Segment Open

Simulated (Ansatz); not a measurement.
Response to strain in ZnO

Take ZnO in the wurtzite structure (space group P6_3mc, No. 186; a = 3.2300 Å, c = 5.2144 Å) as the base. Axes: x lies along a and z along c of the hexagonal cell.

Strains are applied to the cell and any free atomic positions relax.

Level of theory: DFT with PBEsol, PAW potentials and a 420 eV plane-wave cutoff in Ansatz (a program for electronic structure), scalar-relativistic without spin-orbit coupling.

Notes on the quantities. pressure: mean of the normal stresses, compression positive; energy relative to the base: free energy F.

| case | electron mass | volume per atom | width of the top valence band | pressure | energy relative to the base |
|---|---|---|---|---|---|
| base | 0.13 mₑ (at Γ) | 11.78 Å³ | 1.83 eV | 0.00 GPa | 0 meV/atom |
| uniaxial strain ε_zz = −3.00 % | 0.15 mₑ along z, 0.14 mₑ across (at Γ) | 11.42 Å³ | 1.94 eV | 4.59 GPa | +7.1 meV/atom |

Segment Closed

Copy exactly the lines above, starting at the opening line and finishing at the line in which "Strains are applied" occurs.

**Response box**
Simulated (Ansatz); not a measurement.
Response to strain in ZnO

Take ZnO in the wurtzite structure (space group P6_3mc, No. 186; a = 3.2300 Å, c = 5.2144 Å) as the base. Axes: x lies along a and z along c of the hexagonal cell.

Strains are applied to the cell and any free atomic positions relax.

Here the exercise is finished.